◆ **Work item**
Produce word for word the lines of the data below running from the one that has "Base method: PySCF" to the one that has "Coarsest kmesh that holds the energy", inclusive, and no others.

◆ **Information provided**
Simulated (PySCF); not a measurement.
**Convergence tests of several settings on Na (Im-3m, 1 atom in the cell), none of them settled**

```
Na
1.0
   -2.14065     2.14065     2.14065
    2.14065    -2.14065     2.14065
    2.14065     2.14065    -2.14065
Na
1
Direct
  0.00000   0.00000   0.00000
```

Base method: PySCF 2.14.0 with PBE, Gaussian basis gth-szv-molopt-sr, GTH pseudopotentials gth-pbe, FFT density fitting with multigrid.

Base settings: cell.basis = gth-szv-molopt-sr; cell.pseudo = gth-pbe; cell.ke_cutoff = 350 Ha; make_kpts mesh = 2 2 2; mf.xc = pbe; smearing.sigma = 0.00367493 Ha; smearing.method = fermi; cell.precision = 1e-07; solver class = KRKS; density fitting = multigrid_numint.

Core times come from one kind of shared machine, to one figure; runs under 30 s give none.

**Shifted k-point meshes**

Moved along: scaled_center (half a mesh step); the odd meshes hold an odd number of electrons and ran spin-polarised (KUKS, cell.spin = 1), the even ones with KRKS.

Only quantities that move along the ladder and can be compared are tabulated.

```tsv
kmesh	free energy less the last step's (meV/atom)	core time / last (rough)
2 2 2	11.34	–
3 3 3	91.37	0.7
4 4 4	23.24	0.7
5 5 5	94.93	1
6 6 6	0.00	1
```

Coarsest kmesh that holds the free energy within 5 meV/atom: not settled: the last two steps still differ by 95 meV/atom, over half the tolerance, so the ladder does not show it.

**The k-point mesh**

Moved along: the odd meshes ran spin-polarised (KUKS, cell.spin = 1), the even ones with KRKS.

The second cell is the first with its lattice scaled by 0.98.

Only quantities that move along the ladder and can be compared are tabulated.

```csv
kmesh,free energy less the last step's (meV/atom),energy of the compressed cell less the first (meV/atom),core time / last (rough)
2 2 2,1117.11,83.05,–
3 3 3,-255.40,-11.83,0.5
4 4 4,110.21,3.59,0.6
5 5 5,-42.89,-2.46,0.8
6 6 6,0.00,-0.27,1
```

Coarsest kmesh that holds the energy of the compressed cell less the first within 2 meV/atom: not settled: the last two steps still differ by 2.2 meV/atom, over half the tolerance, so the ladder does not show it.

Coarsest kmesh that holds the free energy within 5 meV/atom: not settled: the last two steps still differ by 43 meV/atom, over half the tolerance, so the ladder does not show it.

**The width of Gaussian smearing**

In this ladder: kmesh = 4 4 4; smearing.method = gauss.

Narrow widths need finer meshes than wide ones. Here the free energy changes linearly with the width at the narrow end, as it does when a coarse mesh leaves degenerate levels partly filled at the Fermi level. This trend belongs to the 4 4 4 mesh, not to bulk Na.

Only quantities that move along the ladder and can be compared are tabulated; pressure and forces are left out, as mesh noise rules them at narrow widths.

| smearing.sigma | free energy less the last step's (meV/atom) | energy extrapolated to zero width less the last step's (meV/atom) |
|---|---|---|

◆ **Solution**
Base method: PySCF 2.14.0 with PBE, Gaussian basis gth-szv-molopt-sr, GTH pseudopotentials gth-pbe, FFT density fitting with multigrid.

Base settings: cell.basis = gth-szv-molopt-sr; cell.pseudo = gth-pbe; cell.ke_cutoff = 350 Ha; make_kpts mesh = 2 2 2; mf.xc = pbe; smearing.sigma = 0.00367493 Ha; smearing.method = fermi; cell.precision = 1e-07; solver class = KRKS; density fitting = multigrid_numint.

Core times come from one kind of shared machine, to one figure; runs under 30 s give none.

**Shifted k-point meshes**

Moved along: scaled_center (half a mesh step); the odd meshes hold an odd number of electrons and ran spin-polarised (KUKS, cell.spin = 1), the even ones with KRKS.

Only quantities that move along the ladder and can be compared are tabulated.

```tsv
kmesh	free energy less the last step's (meV/atom)	core time / last (rough)
2 2 2	11.34	–
3 3 3	91.37	0.7
4 4 4	23.24	0.7
5 5 5	94.93	1
6 6 6	0.00	1
```

Coarsest kmesh that holds the free energy within 5 meV/atom: not settled: the last two steps still differ by 95 meV/atom, over half the tolerance, so the ladder does not show it.

**The k-point mesh**

Moved along: the odd meshes ran spin-polarised (KUKS, cell.spin = 1), the even ones with KRKS.

The second cell is the first with its lattice scaled by 0.98.

Only quantities that move along the ladder and can be compared are tabulated.

```csv
kmesh,free energy less the last step's (meV/atom),energy of the compressed cell less the first (meV/atom),core time / last (rough)
2 2 2,1117.11,83.05,–
3 3 3,-255.40,-11.83,0.5
4 4 4,110.21,3.59,0.6
5 5 5,-42.89,-2.46,0.8
6 6 6,0.00,-0.27,1
```

Coarsest kmesh that holds the energy of the compressed cell less the first within 2 meV/atom: not settled: the last two steps still differ by 2.2 meV/atom, over half the tolerance, so the ladder does not show it.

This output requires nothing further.